┌──

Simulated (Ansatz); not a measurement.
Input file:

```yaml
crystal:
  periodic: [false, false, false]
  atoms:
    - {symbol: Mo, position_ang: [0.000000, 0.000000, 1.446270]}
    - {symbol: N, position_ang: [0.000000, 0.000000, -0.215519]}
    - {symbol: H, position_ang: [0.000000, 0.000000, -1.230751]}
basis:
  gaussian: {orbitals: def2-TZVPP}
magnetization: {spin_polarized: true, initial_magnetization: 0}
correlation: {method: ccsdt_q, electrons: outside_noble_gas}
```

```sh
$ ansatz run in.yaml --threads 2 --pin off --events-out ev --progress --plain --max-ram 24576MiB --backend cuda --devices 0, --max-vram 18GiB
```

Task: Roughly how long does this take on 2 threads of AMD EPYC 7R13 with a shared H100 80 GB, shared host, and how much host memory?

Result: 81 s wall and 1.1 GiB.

└──

* [WORK INSTRUCTION]: Give again, unchanged, the lines running from the top of the material above through the line that has "Task: Roughly how", and nothing more.

* [YOUR RESPONSE]:
Simulated (Ansatz); not a measurement.
Input file:

```yaml
crystal:
  periodic: [false, false, false]
  atoms:
    - {symbol: Mo, position_ang: [0.000000, 0.000000, 1.446270]}
    - {symbol: N, position_ang: [0.000000, 0.000000, -0.215519]}
    - {symbol: H, position_ang: [0.000000, 0.000000, -1.230751]}
basis:
  gaussian: {orbitals: def2-TZVPP}
magnetization: {spin_polarized: true, initial_magnetization: 0}
correlation: {method: ccsdt_q, electrons: outside_noble_gas}
```

```sh
$ ansatz run in.yaml --threads 2 --pin off --events-out ev --progress --plain --max-ram 24576MiB --backend cuda --devices 0, --max-vram 18GiB
```

Task: Roughly how long does this take on 2 threads of AMD EPYC 7R13 with a shared H100 80 GB, shared host, and how much host memory?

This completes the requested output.